Output all records verbatim.

= = = =

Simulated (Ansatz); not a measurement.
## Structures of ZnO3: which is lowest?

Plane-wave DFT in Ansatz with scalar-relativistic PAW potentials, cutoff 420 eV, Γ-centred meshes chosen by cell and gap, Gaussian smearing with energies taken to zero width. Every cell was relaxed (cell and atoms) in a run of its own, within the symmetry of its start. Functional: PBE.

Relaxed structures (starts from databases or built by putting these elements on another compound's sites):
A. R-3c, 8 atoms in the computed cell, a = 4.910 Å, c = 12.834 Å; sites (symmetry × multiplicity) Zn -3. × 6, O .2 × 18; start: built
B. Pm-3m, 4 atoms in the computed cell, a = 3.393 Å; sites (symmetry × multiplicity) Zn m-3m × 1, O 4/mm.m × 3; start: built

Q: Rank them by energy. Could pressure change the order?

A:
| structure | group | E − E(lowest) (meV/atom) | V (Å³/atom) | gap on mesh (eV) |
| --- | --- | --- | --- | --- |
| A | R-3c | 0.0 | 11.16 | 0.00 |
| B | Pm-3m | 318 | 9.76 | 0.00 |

= = = =

→ Written reply
Simulated (Ansatz); not a measurement.
## Structures of ZnO3: which is lowest?

Plane-wave DFT in Ansatz with scalar-relativistic PAW potentials, cutoff 420 eV, Γ-centred meshes chosen by cell and gap, Gaussian smearing with energies taken to zero width. Every cell was relaxed (cell and atoms) in a run of its own, within the symmetry of its start. Functional: PBE.

Relaxed structures (starts from databases or built by putting these elements on another compound's sites):
A. R-3c, 8 atoms in the computed cell, a = 4.910 Å, c = 12.834 Å; sites (symmetry × multiplicity) Zn -3. × 6, O .2 × 18; start: built
B. Pm-3m, 4 atoms in the computed cell, a = 3.393 Å; sites (symmetry × multiplicity) Zn m-3m × 1, O 4/mm.m × 3; start: built

Q: Rank them by energy. Could pressure change the order?

A:
| structure | group | E − E(lowest) (meV/atom) | V (Å³/atom) | gap on mesh (eV) |
| --- | --- | --- | --- | --- |
| A | R-3c | 0.0 | 11.16 | 0.00 |
| B | Pm-3m | 318 | 9.76 | 0.00 |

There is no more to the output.